-*-*-

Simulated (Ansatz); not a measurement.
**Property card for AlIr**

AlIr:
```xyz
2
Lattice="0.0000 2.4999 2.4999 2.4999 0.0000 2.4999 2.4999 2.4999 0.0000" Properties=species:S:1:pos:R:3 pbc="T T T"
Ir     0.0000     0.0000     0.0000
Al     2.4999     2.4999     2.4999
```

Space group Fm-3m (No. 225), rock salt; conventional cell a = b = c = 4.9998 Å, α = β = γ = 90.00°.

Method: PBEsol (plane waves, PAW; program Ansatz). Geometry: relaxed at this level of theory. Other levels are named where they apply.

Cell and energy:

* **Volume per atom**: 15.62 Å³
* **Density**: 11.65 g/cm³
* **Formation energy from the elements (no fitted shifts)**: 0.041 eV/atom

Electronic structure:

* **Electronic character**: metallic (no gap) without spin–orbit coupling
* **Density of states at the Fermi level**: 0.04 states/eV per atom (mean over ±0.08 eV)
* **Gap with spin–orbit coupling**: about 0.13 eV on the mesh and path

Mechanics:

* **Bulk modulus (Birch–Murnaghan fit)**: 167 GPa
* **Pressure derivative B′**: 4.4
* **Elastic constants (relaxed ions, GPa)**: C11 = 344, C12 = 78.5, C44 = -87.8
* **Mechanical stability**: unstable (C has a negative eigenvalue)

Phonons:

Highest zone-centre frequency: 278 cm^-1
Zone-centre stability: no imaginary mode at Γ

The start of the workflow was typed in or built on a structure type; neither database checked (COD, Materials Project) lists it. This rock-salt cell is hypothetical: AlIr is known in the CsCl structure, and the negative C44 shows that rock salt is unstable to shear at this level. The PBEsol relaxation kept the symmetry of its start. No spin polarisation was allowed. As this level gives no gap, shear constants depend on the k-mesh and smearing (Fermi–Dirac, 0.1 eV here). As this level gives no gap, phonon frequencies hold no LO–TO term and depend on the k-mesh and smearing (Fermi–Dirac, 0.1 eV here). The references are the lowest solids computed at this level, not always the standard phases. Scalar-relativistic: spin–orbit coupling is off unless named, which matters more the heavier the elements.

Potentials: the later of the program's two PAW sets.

-*-*-

WORK ORDER → From the records above, copy out the line with "atom**: 15.62 Å³", the line with "The start of", and every line between them, word for word.

PROBLEM SOLUTION →
* **Volume per atom**: 15.62 Å³
* **Density**: 11.65 g/cm³
* **Formation energy from the elements (no fitted shifts)**: 0.041 eV/atom

Electronic structure:

* **Electronic character**: metallic (no gap) without spin–orbit coupling
* **Density of states at the Fermi level**: 0.04 states/eV per atom (mean over ±0.08 eV)
* **Gap with spin–orbit coupling**: about 0.13 eV on the mesh and path

Mechanics:

* **Bulk modulus (Birch–Murnaghan fit)**: 167 GPa
* **Pressure derivative B′**: 4.4
* **Elastic constants (relaxed ions, GPa)**: C11 = 344, C12 = 78.5, C44 = -87.8
* **Mechanical stability**: unstable (C has a negative eigenvalue)

Phonons:

Highest zone-centre frequency: 278 cm^-1
Zone-centre stability: no imaginary mode at Γ

The start of the workflow was typed in or built on a structure type; neither database checked (COD, Materials Project) lists it. This rock-salt cell is hypothetical: AlIr is known in the CsCl structure, and the negative C44 shows that rock salt is unstable to shear at this level. The PBEsol relaxation kept the symmetry of its start. No spin polarisation was allowed. As this level gives no gap, shear constants depend on the k-mesh and smearing (Fermi–Dirac, 0.1 eV here). As this level gives no gap, phonon frequencies hold no LO–TO term and depend on the k-mesh and smearing (Fermi–Dirac, 0.1 eV here). The references are the lowest solids computed at this level, not always the standard phases. Scalar-relativistic: spin–orbit coupling is off unless named, which matters more the heavier the elements.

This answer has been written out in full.